— The data —
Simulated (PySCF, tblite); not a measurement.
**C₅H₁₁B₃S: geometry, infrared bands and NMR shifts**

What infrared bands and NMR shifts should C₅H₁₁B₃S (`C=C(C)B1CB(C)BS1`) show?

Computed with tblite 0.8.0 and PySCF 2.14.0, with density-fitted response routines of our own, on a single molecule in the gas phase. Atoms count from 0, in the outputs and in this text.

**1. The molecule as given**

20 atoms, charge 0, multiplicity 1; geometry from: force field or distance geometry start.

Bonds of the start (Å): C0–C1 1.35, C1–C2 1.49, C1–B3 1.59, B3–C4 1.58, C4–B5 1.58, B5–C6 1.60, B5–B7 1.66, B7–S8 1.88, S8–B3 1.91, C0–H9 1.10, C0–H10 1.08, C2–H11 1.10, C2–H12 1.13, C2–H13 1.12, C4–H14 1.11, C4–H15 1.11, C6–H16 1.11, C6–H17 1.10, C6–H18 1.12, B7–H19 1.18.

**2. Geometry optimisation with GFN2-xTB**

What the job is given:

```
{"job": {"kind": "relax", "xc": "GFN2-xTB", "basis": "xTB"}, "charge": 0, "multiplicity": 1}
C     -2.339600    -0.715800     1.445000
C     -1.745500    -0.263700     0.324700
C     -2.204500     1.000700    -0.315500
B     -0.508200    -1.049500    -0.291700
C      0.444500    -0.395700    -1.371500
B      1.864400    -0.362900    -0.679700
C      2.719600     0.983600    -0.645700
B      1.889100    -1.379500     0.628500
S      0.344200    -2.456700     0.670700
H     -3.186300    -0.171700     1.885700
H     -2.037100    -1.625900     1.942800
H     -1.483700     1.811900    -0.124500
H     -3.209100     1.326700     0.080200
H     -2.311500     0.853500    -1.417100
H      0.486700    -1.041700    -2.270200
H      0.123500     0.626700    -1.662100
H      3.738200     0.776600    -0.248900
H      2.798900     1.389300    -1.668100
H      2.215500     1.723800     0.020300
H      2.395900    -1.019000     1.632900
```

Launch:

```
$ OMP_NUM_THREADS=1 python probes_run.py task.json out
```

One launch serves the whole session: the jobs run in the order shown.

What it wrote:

— Activity —
All lines above from the one containing "What infrared bands" to the one containing "Bonds of the" must be repeated exactly, both lines included, and no others.

— Solution —
What infrared bands and NMR shifts should C₅H₁₁B₃S (`C=C(C)B1CB(C)BS1`) show?

Computed with tblite 0.8.0 and PySCF 2.14.0, with density-fitted response routines of our own, on a single molecule in the gas phase. Atoms count from 0, in the outputs and in this text.

**1. The molecule as given**

20 atoms, charge 0, multiplicity 1; geometry from: force field or distance geometry start.

Bonds of the start (Å): C0–C1 1.35, C1–C2 1.49, C1–B3 1.59, B3–C4 1.58, C4–B5 1.58, B5–C6 1.60, B5–B7 1.66, B7–S8 1.88, S8–B3 1.91, C0–H9 1.10, C0–H10 1.08, C2–H11 1.10, C2–H12 1.13, C2–H13 1.12, C4–H14 1.11, C4–H15 1.11, C6–H16 1.11, C6–H17 1.10, C6–H18 1.12, B7–H19 1.18.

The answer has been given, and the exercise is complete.